> [ASSIGNMENT] Reproduce the entries below in full and without error.

Segment Start: RECORD SET

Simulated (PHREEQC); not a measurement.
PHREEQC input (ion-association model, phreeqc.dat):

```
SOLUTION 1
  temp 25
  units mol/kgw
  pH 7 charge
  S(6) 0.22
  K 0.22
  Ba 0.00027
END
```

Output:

Segment End: RECORD SET

> [WRITTEN RESPONSE]
Simulated (PHREEQC); not a measurement.
PHREEQC input (ion-association model, phreeqc.dat):

```
SOLUTION 1
  temp 25
  units mol/kgw
  pH 7 charge
  S(6) 0.22
  K 0.22
  Ba 0.00027
END
```

Output:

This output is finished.